- - - - -
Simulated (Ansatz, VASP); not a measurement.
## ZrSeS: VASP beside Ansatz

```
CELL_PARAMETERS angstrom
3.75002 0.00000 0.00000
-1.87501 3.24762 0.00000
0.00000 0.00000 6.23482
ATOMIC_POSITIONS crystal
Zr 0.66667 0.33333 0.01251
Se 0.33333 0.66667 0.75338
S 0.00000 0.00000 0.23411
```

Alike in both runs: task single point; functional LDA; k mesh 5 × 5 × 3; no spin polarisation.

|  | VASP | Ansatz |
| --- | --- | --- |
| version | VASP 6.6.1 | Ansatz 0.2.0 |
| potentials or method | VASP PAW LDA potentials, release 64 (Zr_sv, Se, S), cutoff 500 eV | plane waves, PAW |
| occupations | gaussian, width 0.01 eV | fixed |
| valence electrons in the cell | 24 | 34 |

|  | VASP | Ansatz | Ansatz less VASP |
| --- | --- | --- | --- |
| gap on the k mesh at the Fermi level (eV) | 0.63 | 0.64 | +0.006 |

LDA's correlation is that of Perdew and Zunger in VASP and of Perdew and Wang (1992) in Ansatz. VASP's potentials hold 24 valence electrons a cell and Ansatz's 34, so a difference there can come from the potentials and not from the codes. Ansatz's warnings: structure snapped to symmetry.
- - - - -

Your job is to print exactly the lines that run from the top of the entries through the line with "0.64 | +0.006 |", and no others.

Simulated (Ansatz, VASP); not a measurement.
## ZrSeS: VASP beside Ansatz

```
CELL_PARAMETERS angstrom
3.75002 0.00000 0.00000
-1.87501 3.24762 0.00000
0.00000 0.00000 6.23482
ATOMIC_POSITIONS crystal
Zr 0.66667 0.33333 0.01251
Se 0.33333 0.66667 0.75338
S 0.00000 0.00000 0.23411
```

Alike in both runs: task single point; functional LDA; k mesh 5 × 5 × 3; no spin polarisation.

|  | VASP | Ansatz |
| --- | --- | --- |
| version | VASP 6.6.1 | Ansatz 0.2.0 |
| potentials or method | VASP PAW LDA potentials, release 64 (Zr_sv, Se, S), cutoff 500 eV | plane waves, PAW |
| occupations | gaussian, width 0.01 eV | fixed |
| valence electrons in the cell | 24 | 34 |

|  | VASP | Ansatz | Ansatz less VASP |
| --- | --- | --- | --- |
| gap on the k mesh at the Fermi level (eV) | 0.63 | 0.64 | +0.006 |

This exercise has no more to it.